[[ INFORMATION, beginning ]]
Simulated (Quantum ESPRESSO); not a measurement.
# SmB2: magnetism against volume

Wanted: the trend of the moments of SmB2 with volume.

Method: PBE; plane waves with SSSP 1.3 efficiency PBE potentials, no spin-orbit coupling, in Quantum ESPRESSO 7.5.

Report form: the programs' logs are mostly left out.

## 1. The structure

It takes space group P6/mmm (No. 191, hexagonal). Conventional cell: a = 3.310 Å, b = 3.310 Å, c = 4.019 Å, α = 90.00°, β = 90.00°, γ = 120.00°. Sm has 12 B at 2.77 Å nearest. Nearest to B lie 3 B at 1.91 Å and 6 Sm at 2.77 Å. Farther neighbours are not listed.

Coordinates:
[[ INFORMATION, end ]]

* WORK TASK
I need all of the records above retyped exactly, please.

* ANSWER AREA
Simulated (Quantum ESPRESSO); not a measurement.
# SmB2: magnetism against volume

Wanted: the trend of the moments of SmB2 with volume.

Method: PBE; plane waves with SSSP 1.3 efficiency PBE potentials, no spin-orbit coupling, in Quantum ESPRESSO 7.5.

Report form: the programs' logs are mostly left out.

## 1. The structure

It takes space group P6/mmm (No. 191, hexagonal). Conventional cell: a = 3.310 Å, b = 3.310 Å, c = 4.019 Å, α = 90.00°, β = 90.00°, γ = 120.00°. Sm has 12 B at 2.77 Å nearest. Nearest to B lie 3 B at 1.91 Å and 6 Sm at 2.77 Å. Farther neighbours are not listed.

Coordinates:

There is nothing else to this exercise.